▶ [BRIEF] Nothing but the lines from the start of the records below through the line that has "Pd(110)-(2x1) missing row as" should appear, each exactly as given.

=== Begin Enclosure ===

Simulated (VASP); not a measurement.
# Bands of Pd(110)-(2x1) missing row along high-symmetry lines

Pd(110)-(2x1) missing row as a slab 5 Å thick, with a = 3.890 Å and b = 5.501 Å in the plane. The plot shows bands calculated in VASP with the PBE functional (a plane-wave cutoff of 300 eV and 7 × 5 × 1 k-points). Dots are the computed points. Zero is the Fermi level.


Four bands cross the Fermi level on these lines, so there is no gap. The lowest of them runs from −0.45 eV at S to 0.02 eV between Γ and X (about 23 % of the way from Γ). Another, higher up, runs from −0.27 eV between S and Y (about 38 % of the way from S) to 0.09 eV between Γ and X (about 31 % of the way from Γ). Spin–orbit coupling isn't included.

=== End Enclosure ===

▶ [EXERCISE RESULT]
Simulated (VASP); not a measurement.
# Bands of Pd(110)-(2x1) missing row along high-symmetry lines

Pd(110)-(2x1) missing row as a slab 5 Å thick, with a = 3.890 Å and b = 5.501 Å in the plane. The plot shows bands calculated in VASP with the PBE functional (a plane-wave cutoff of 300 eV and 7 × 5 × 1 k-points). Dots are the computed points. Zero is the Fermi level.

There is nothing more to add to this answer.